Retype, exactly as they appear below, the lines between the line holding "Wanted: the moments" and the line holding "## (1) Set-up", both ends included.

########

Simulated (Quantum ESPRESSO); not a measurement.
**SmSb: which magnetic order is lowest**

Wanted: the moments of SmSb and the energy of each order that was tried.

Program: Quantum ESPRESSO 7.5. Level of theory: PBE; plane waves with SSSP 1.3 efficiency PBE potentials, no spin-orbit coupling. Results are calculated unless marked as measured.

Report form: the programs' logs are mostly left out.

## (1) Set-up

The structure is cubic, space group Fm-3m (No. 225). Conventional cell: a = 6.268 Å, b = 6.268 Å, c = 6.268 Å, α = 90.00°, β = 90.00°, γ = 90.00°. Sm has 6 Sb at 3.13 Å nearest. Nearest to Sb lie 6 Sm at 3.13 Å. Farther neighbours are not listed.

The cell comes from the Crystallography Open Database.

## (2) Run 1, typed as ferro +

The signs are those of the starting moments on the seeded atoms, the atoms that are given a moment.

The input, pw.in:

########

| EXPECTED ANSWER |
Wanted: the moments of SmSb and the energy of each order that was tried.

Program: Quantum ESPRESSO 7.5. Level of theory: PBE; plane waves with SSSP 1.3 efficiency PBE potentials, no spin-orbit coupling. Results are calculated unless marked as measured.

Report form: the programs' logs are mostly left out.

## (1) Set-up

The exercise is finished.